(Assigned task) From the listing below, reproduce word for word the part that opens with the line containing "So far. Step" and closes with the line containing "The cell is"; reproduce nothing else.

(Entries supplied)
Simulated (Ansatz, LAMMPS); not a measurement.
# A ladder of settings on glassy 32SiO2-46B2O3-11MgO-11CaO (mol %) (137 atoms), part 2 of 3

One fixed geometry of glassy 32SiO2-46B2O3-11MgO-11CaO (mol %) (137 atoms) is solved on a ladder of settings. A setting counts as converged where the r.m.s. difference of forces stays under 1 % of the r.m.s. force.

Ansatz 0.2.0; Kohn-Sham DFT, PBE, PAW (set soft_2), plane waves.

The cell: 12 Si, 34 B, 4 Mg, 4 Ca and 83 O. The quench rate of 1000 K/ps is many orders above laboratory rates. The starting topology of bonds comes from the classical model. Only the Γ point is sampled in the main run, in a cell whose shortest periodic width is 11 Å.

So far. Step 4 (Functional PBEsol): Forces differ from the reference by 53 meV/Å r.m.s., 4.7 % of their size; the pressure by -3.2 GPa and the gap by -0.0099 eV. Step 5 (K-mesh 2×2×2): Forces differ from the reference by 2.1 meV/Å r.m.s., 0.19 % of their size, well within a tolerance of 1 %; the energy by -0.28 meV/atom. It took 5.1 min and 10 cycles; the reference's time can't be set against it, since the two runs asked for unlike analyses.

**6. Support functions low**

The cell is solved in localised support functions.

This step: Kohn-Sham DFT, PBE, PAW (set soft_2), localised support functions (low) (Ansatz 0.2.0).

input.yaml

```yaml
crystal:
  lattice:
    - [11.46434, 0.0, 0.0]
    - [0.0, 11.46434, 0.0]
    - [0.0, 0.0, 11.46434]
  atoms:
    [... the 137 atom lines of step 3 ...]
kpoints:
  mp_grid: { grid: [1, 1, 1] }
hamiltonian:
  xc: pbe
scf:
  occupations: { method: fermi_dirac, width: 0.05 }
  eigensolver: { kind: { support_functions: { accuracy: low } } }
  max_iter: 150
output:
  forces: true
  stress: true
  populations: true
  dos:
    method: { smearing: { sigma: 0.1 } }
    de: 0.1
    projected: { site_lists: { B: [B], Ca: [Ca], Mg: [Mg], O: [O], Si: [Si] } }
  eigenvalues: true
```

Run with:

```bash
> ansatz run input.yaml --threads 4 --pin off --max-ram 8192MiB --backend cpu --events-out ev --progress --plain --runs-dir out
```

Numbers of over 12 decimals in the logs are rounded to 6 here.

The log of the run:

(Response area)
So far. Step 4 (Functional PBEsol): Forces differ from the reference by 53 meV/Å r.m.s., 4.7 % of their size; the pressure by -3.2 GPa and the gap by -0.0099 eV. Step 5 (K-mesh 2×2×2): Forces differ from the reference by 2.1 meV/Å r.m.s., 0.19 % of their size, well within a tolerance of 1 %; the energy by -0.28 meV/atom. It took 5.1 min and 10 cycles; the reference's time can't be set against it, since the two runs asked for unlike analyses.

**6. Support functions low**

The cell is solved in localised support functions.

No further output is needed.